■ **Required action**: Take the material below and restate it word for word, stopping after the line in which "## (1) The structure" occurs.

Information below:
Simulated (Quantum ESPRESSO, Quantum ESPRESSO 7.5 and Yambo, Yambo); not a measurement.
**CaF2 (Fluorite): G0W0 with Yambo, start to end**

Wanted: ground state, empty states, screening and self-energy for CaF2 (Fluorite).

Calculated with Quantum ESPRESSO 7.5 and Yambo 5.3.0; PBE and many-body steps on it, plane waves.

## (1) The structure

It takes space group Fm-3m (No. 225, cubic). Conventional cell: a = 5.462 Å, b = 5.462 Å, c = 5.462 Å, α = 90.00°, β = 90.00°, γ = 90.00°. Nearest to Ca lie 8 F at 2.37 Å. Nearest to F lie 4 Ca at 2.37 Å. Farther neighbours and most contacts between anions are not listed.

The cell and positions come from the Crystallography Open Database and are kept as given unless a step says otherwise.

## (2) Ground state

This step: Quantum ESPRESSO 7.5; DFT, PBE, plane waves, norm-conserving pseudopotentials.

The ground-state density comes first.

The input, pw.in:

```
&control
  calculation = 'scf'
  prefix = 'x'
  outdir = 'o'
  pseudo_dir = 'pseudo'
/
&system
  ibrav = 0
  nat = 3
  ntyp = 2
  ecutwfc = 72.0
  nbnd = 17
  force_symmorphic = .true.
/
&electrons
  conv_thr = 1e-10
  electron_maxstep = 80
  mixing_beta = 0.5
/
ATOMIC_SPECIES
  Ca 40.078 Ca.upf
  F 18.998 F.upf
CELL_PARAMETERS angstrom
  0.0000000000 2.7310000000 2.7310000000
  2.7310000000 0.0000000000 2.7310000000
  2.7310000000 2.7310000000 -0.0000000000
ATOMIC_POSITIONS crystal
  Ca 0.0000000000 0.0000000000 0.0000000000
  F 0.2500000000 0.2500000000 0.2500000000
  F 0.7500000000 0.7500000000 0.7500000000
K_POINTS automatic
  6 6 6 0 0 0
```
End of Information.

■ **Response**:
Simulated (Quantum ESPRESSO, Quantum ESPRESSO 7.5 and Yambo, Yambo); not a measurement.
**CaF2 (Fluorite): G0W0 with Yambo, start to end**

Wanted: ground state, empty states, screening and self-energy for CaF2 (Fluorite).

Calculated with Quantum ESPRESSO 7.5 and Yambo 5.3.0; PBE and many-body steps on it, plane waves.

## (1) The structure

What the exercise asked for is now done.